- _Recorded information_
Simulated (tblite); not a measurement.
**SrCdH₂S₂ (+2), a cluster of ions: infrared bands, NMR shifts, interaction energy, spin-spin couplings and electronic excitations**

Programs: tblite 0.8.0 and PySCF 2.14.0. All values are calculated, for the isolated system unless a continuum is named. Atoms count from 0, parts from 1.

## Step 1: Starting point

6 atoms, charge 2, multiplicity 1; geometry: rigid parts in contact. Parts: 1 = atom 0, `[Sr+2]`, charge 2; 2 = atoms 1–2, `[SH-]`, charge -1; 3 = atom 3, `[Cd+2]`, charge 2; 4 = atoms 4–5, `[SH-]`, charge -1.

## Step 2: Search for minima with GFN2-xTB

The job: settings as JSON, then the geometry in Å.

- _Work task_
Retype exactly the lines of the data above that fall between the line with "6 atoms, charge" and the line with "## Step 2: Search for minima with GFN2-xTB", inclusive, and add nothing.

- _Your solution_
6 atoms, charge 2, multiplicity 1; geometry: rigid parts in contact. Parts: 1 = atom 0, `[Sr+2]`, charge 2; 2 = atoms 1–2, `[SH-]`, charge -1; 3 = atom 3, `[Cd+2]`, charge 2; 4 = atoms 4–5, `[SH-]`, charge -1.

## Step 2: Search for minima with GFN2-xTB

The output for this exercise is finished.